§ **REQUIREMENT**: Restate word for word the entries below, starting with the line with "# Si4Hf2, HSE06: a" and continuing through the line with "- k-points at the start of the run: 10". Include both of those lines and no others.

§ **EXTRACTED RECORDS**:

###

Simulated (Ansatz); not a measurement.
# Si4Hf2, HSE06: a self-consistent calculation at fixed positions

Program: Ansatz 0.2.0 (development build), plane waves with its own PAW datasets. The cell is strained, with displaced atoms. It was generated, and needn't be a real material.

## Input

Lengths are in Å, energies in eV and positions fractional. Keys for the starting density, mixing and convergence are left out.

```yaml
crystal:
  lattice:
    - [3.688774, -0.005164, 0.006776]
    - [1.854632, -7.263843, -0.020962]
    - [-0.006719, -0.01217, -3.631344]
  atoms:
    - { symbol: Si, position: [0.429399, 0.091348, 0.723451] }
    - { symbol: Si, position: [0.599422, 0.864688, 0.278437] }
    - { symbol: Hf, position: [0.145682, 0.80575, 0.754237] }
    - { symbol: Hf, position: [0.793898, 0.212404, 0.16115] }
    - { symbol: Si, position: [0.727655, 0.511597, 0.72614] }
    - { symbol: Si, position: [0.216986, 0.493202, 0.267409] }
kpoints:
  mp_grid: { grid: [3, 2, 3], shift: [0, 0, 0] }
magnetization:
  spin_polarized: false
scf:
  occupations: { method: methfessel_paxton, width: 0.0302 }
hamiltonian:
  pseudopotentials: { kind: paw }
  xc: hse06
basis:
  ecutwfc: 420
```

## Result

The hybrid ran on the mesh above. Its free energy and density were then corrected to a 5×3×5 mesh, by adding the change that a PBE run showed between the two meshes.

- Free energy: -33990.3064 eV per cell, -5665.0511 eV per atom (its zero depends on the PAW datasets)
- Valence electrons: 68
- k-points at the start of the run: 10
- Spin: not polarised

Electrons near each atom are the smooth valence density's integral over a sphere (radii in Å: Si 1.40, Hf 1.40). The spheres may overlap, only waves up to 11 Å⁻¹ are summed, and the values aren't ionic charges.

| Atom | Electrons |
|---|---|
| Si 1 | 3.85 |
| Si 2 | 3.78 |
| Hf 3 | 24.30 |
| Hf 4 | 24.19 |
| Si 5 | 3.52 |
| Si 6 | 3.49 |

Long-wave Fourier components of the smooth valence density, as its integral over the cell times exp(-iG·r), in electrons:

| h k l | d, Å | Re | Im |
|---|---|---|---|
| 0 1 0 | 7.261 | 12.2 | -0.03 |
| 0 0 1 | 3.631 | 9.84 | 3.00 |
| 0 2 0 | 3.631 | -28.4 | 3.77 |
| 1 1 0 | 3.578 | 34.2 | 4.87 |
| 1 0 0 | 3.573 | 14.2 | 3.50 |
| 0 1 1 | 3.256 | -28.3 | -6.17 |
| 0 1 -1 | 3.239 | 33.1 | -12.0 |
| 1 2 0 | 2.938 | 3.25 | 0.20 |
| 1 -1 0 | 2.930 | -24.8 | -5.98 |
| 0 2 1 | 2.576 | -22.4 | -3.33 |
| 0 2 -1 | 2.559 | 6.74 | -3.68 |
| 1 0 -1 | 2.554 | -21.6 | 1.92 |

###

§ **TASK ANSWER**:
# Si4Hf2, HSE06: a self-consistent calculation at fixed positions

Program: Ansatz 0.2.0 (development build), plane waves with its own PAW datasets. The cell is strained, with displaced atoms. It was generated, and needn't be a real material.

## Input

Lengths are in Å, energies in eV and positions fractional. Keys for the starting density, mixing and convergence are left out.

```yaml
crystal:
  lattice:
    - [3.688774, -0.005164, 0.006776]
    - [1.854632, -7.263843, -0.020962]
    - [-0.006719, -0.01217, -3.631344]
  atoms:
    - { symbol: Si, position: [0.429399, 0.091348, 0.723451] }
    - { symbol: Si, position: [0.599422, 0.864688, 0.278437] }
    - { symbol: Hf, position: [0.145682, 0.80575, 0.754237] }
    - { symbol: Hf, position: [0.793898, 0.212404, 0.16115] }
    - { symbol: Si, position: [0.727655, 0.511597, 0.72614] }
    - { symbol: Si, position: [0.216986, 0.493202, 0.267409] }
kpoints:
  mp_grid: { grid: [3, 2, 3], shift: [0, 0, 0] }
magnetization:
  spin_polarized: false
scf:
  occupations: { method: methfessel_paxton, width: 0.0302 }
hamiltonian:
  pseudopotentials: { kind: paw }
  xc: hse06
basis:
  ecutwfc: 420
```

## Result

The hybrid ran on the mesh above. Its free energy and density were then corrected to a 5×3×5 mesh, by adding the change that a PBE run showed between the two meshes.

- Free energy: -33990.3064 eV per cell, -5665.0511 eV per atom (its zero depends on the PAW datasets)
- Valence electrons: 68
- k-points at the start of the run: 10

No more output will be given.